#### EXERCISE DATA:
Content starts

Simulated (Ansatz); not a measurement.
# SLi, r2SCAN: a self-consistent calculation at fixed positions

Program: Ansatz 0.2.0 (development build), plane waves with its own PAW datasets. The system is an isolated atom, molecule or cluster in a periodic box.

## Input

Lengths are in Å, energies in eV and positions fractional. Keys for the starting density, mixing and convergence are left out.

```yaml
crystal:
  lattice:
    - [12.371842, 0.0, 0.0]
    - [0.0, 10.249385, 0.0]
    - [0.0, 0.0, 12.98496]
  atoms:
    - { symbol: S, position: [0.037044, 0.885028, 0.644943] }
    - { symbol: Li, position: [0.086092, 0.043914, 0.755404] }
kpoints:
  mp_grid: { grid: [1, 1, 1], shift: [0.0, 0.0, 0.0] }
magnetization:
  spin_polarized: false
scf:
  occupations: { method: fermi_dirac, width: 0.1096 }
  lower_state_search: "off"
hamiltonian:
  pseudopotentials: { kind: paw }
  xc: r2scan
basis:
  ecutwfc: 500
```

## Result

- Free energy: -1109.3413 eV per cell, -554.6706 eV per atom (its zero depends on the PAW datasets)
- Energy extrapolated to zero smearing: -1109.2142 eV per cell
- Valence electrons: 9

Content ends

#### BRIEF:
Word for word, write out each entry shown above.

#### WRITTEN SOLUTION:
Simulated (Ansatz); not a measurement.
# SLi, r2SCAN: a self-consistent calculation at fixed positions

Program: Ansatz 0.2.0 (development build), plane waves with its own PAW datasets. The system is an isolated atom, molecule or cluster in a periodic box.

## Input

Lengths are in Å, energies in eV and positions fractional. Keys for the starting density, mixing and convergence are left out.

```yaml
crystal:
  lattice:
    - [12.371842, 0.0, 0.0]
    - [0.0, 10.249385, 0.0]
    - [0.0, 0.0, 12.98496]
  atoms:
    - { symbol: S, position: [0.037044, 0.885028, 0.644943] }
    - { symbol: Li, position: [0.086092, 0.043914, 0.755404] }
kpoints:
  mp_grid: { grid: [1, 1, 1], shift: [0.0, 0.0, 0.0] }
magnetization:
  spin_polarized: false
scf:
  occupations: { method: fermi_dirac, width: 0.1096 }
  lower_state_search: "off"
hamiltonian:
  pseudopotentials: { kind: paw }
  xc: r2scan
basis:
  ecutwfc: 500
```

## Result

- Free energy: -1109.3413 eV per cell, -554.6706 eV per atom (its zero depends on the PAW datasets)
- Energy extrapolated to zero smearing: -1109.2142 eV per cell
- Valence electrons: 9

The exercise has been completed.